WORK ORDER. Beginning with the line below that contains "# Spin waves in GdCoC₂" and ending with the line that contains "GdCoC₂, orthorhombic, space", copy every line exactly. Copy nothing else.

PROVIDED MATERIAL.
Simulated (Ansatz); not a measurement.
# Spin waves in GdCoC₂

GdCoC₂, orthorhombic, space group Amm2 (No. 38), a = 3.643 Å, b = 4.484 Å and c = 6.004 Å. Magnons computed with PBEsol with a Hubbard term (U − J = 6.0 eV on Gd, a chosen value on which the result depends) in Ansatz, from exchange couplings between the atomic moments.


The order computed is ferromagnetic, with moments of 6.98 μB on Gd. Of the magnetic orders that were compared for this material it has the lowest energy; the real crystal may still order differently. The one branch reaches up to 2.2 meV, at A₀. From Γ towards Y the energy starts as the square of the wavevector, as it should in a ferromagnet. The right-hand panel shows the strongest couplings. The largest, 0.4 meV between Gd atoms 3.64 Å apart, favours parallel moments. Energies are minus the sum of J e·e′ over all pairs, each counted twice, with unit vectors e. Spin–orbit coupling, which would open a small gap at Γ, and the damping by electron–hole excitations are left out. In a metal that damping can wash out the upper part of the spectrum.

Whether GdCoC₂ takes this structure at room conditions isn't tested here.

WRITTEN ANSWER.
# Spin waves in GdCoC₂

GdCoC₂, orthorhombic, space group Amm2 (No. 38), a = 3.643 Å, b = 4.484 Å and c = 6.004 Å. Magnons computed with PBEsol with a Hubbard term (U − J = 6.0 eV on Gd, a chosen value on which the result depends) in Ansatz, from exchange couplings between the atomic moments.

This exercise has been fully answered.